Required action: Up to and including the line with "(1) 0.9 GPa.", output the records exactly as they appear.

Given entries:
╔══
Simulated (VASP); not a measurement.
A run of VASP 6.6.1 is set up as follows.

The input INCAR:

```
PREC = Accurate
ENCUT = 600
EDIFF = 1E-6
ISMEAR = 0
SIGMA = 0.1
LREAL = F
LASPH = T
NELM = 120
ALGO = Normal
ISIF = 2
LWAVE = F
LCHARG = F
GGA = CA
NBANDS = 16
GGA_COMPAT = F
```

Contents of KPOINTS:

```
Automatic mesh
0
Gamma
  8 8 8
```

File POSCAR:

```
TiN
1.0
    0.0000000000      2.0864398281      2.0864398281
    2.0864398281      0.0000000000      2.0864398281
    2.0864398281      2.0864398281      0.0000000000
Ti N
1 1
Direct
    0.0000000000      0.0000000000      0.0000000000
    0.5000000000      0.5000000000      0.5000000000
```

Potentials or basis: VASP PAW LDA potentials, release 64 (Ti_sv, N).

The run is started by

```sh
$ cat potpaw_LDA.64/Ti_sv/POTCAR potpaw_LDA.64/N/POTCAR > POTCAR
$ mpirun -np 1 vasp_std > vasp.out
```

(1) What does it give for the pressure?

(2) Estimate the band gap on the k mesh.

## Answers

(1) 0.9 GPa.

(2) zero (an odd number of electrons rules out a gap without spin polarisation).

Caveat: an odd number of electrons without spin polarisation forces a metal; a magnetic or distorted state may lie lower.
╚══

Response box:
Simulated (VASP); not a measurement.
A run of VASP 6.6.1 is set up as follows.

The input INCAR:

```
PREC = Accurate
ENCUT = 600
EDIFF = 1E-6
ISMEAR = 0
SIGMA = 0.1
LREAL = F
LASPH = T
NELM = 120
ALGO = Normal
ISIF = 2
LWAVE = F
LCHARG = F
GGA = CA
NBANDS = 16
GGA_COMPAT = F
```

Contents of KPOINTS:

```
Automatic mesh
0
Gamma
  8 8 8
```

File POSCAR:

```
TiN
1.0
    0.0000000000      2.0864398281      2.0864398281
    2.0864398281      0.0000000000      2.0864398281
    2.0864398281      2.0864398281      0.0000000000
Ti N
1 1
Direct
    0.0000000000      0.0000000000      0.0000000000
    0.5000000000      0.5000000000      0.5000000000
```

Potentials or basis: VASP PAW LDA potentials, release 64 (Ti_sv, N).

The run is started by

```sh
$ cat potpaw_LDA.64/Ti_sv/POTCAR potpaw_LDA.64/N/POTCAR > POTCAR
$ mpirun -np 1 vasp_std > vasp.out
```

(1) What does it give for the pressure?

(2) Estimate the band gap on the k mesh.

## Answers

(1) 0.9 GPa.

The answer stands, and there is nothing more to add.